● BRIEF: A verbatim copy of every record is needed.

● MATERIAL PROVIDED:
····················

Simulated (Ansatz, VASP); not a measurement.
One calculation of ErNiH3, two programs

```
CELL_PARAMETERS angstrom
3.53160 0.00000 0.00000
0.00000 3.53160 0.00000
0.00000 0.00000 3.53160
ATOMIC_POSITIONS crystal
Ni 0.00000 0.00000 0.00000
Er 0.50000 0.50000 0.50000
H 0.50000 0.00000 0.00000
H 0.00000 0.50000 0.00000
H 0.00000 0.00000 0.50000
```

····················

● RESPONSE AREA:
Simulated (Ansatz, VASP); not a measurement.
One calculation of ErNiH3, two programs

```
CELL_PARAMETERS angstrom
3.53160 0.00000 0.00000
0.00000 3.53160 0.00000
0.00000 0.00000 3.53160
ATOMIC_POSITIONS crystal
Ni 0.00000 0.00000 0.00000
Er 0.50000 0.50000 0.50000
H 0.50000 0.00000 0.00000
H 0.00000 0.50000 0.00000
H 0.00000 0.00000 0.50000
```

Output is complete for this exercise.